§ **Task item**
Here is the task for the records below: repeat exactly the lines from the one with "5 further runs" to the one with "C2H7Ga has 10", both included, and nothing else.

==================================================
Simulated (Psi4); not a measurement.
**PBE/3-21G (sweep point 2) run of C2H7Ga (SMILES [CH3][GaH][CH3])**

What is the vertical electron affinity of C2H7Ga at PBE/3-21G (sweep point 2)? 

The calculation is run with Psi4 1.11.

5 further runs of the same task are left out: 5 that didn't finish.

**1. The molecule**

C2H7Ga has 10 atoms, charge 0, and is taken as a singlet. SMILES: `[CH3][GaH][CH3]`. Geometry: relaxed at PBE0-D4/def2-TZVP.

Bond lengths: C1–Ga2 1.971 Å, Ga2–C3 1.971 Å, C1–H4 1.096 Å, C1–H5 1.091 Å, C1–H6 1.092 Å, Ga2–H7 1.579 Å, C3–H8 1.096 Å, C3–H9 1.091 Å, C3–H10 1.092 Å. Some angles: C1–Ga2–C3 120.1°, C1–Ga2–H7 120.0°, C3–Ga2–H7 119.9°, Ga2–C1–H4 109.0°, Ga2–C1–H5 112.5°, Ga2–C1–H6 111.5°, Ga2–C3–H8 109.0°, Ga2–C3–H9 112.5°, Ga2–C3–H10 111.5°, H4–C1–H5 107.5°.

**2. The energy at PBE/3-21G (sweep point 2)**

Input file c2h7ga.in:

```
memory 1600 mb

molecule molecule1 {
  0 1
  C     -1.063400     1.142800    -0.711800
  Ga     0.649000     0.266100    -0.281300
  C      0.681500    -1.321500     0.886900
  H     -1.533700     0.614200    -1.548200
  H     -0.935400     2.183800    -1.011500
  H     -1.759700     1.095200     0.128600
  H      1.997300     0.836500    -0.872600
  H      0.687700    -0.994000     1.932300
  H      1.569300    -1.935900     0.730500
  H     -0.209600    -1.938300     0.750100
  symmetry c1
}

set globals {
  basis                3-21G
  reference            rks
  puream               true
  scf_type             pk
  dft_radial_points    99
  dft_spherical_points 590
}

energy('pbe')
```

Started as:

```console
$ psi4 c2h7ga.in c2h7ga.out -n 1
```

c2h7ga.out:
==================================================

§ **Exercise solution**
5 further runs of the same task are left out: 5 that didn't finish.

**1. The molecule**

C2H7Ga has 10 atoms, charge 0, and is taken as a singlet. SMILES: `[CH3][GaH][CH3]`. Geometry: relaxed at PBE0-D4/def2-TZVP.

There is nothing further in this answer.